**Given entries**.
....................
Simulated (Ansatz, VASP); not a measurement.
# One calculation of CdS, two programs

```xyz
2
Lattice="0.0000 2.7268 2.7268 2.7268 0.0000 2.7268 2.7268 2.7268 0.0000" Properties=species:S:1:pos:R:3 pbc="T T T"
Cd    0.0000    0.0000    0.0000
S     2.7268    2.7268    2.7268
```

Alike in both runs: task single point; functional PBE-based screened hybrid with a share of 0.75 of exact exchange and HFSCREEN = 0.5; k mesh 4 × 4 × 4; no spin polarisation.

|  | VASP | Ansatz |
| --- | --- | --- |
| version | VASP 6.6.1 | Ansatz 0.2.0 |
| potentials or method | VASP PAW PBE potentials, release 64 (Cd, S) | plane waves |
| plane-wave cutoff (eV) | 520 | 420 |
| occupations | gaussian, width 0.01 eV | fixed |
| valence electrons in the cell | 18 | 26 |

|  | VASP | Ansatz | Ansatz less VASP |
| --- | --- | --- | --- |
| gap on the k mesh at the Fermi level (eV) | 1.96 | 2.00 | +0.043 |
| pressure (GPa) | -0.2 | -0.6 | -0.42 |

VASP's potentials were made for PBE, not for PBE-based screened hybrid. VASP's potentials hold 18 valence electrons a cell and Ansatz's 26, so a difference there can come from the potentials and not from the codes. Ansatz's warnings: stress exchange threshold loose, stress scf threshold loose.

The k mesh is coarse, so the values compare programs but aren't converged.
....................

**Assignment**.
In the listing above, find the line with "eV | fixed |" and the line with "VASP's potentials were", then reproduce both and every line between them exactly.

**Expected answer**.
| occupations | gaussian, width 0.01 eV | fixed |
| valence electrons in the cell | 18 | 26 |

|  | VASP | Ansatz | Ansatz less VASP |
| --- | --- | --- | --- |
| gap on the k mesh at the Fermi level (eV) | 1.96 | 2.00 | +0.043 |
| pressure (GPa) | -0.2 | -0.6 | -0.42 |

VASP's potentials were made for PBE, not for PBE-based screened hybrid. VASP's potentials hold 18 valence electrons a cell and Ansatz's 26, so a difference there can come from the potentials and not from the codes. Ansatz's warnings: stress exchange threshold loose, stress scf threshold loose.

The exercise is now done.